## Assigned task
Given the records below, set each one down again exactly as it reads.

## Extracted entries
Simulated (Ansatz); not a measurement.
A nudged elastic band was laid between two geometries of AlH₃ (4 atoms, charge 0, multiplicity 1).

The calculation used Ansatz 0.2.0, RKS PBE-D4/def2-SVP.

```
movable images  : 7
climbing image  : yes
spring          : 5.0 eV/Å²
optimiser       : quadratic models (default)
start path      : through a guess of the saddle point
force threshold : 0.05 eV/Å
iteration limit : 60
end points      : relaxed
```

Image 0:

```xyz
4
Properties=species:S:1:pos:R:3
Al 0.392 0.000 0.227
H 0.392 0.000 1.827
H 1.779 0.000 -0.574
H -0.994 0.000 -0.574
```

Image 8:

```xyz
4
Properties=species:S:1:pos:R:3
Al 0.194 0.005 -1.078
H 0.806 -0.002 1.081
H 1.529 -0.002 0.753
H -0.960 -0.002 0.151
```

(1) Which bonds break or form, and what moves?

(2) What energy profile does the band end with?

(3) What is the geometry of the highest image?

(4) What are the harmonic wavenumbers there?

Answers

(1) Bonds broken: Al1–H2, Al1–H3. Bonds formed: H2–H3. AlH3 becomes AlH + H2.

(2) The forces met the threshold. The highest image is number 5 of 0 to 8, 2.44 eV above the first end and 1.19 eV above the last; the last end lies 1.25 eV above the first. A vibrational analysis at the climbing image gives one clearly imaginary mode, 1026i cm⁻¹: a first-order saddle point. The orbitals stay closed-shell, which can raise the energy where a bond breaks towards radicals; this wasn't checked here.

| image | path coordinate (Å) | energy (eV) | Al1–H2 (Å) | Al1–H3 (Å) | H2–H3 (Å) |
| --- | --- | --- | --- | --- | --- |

## Task result
Simulated (Ansatz); not a measurement.
A nudged elastic band was laid between two geometries of AlH₃ (4 atoms, charge 0, multiplicity 1).

The calculation used Ansatz 0.2.0, RKS PBE-D4/def2-SVP.

```
movable images  : 7
climbing image  : yes
spring          : 5.0 eV/Å²
optimiser       : quadratic models (default)
start path      : through a guess of the saddle point
force threshold : 0.05 eV/Å
iteration limit : 60
end points      : relaxed
```

Image 0:

```xyz
4
Properties=species:S:1:pos:R:3
Al 0.392 0.000 0.227
H 0.392 0.000 1.827
H 1.779 0.000 -0.574
H -0.994 0.000 -0.574
```

Image 8:

```xyz
4
Properties=species:S:1:pos:R:3
Al 0.194 0.005 -1.078
H 0.806 -0.002 1.081
H 1.529 -0.002 0.753
H -0.960 -0.002 0.151
```

(1) Which bonds break or form, and what moves?

(2) What energy profile does the band end with?

(3) What is the geometry of the highest image?

(4) What are the harmonic wavenumbers there?

Answers

(1) Bonds broken: Al1–H2, Al1–H3. Bonds formed: H2–H3. AlH3 becomes AlH + H2.

(2) The forces met the threshold. The highest image is number 5 of 0 to 8, 2.44 eV above the first end and 1.19 eV above the last; the last end lies 1.25 eV above the first. A vibrational analysis at the climbing image gives one clearly imaginary mode, 1026i cm⁻¹: a first-order saddle point. The orbitals stay closed-shell, which can raise the energy where a bond breaks towards radicals; this wasn't checked here.

| image | path coordinate (Å) | energy (eV) | Al1–H2 (Å) | Al1–H3 (Å) | H2–H3 (Å) |
| --- | --- | --- | --- | --- | --- |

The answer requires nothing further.